TASK ITEM => Reproduce the data exactly as it stands.

DATA LISTING =>
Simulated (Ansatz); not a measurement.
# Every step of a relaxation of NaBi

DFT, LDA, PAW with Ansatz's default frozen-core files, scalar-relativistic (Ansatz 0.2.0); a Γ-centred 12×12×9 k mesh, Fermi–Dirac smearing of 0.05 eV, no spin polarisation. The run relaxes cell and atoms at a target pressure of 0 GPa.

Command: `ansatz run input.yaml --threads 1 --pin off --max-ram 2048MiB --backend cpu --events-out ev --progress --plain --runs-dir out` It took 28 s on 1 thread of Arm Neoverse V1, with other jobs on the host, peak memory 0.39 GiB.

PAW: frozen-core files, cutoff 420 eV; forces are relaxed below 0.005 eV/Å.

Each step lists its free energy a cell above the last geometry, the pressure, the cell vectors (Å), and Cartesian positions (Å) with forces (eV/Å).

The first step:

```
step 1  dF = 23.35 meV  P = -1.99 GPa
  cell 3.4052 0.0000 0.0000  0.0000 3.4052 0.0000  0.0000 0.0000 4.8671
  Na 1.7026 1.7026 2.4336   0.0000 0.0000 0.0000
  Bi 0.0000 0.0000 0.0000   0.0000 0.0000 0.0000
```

TASK RESPONSE =>
Simulated (Ansatz); not a measurement.
# Every step of a relaxation of NaBi

DFT, LDA, PAW with Ansatz's default frozen-core files, scalar-relativistic (Ansatz 0.2.0); a Γ-centred 12×12×9 k mesh, Fermi–Dirac smearing of 0.05 eV, no spin polarisation. The run relaxes cell and atoms at a target pressure of 0 GPa.

Command: `ansatz run input.yaml --threads 1 --pin off --max-ram 2048MiB --backend cpu --events-out ev --progress --plain --runs-dir out` It took 28 s on 1 thread of Arm Neoverse V1, with other jobs on the host, peak memory 0.39 GiB.

PAW: frozen-core files, cutoff 420 eV; forces are relaxed below 0.005 eV/Å.

Each step lists its free energy a cell above the last geometry, the pressure, the cell vectors (Å), and Cartesian positions (Å) with forces (eV/Å).

The first step:

```
step 1  dF = 23.35 meV  P = -1.99 GPa
  cell 3.4052 0.0000 0.0000  0.0000 3.4052 0.0000  0.0000 0.0000 4.8671
  Na 1.7026 1.7026 2.4336   0.0000 0.0000 0.0000
  Bi 0.0000 0.0000 0.0000   0.0000 0.0000 0.0000
```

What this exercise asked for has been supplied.